• _Assigned task_
Using the material that follows, output exactly the lines from the one containing "System: Ge. Setup: DFT" through the one containing "Ge3, about 0.79 eV/Å.", with both ends kept.

=======

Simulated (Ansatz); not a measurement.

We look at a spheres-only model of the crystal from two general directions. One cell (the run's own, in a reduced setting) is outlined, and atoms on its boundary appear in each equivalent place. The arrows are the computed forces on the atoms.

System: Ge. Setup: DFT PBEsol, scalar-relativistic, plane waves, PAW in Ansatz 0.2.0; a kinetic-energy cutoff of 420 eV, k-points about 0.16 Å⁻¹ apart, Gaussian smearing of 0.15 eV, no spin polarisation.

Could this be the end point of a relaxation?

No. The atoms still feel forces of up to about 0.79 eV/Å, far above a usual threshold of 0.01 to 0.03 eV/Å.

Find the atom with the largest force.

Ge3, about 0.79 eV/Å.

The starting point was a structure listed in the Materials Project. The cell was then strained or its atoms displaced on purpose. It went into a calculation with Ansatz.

=======

• _Answer area_
System: Ge. Setup: DFT PBEsol, scalar-relativistic, plane waves, PAW in Ansatz 0.2.0; a kinetic-energy cutoff of 420 eV, k-points about 0.16 Å⁻¹ apart, Gaussian smearing of 0.15 eV, no spin polarisation.

Could this be the end point of a relaxation?

No. The atoms still feel forces of up to about 0.79 eV/Å, far above a usual threshold of 0.01 to 0.03 eV/Å.

Find the atom with the largest force.

Ge3, about 0.79 eV/Å.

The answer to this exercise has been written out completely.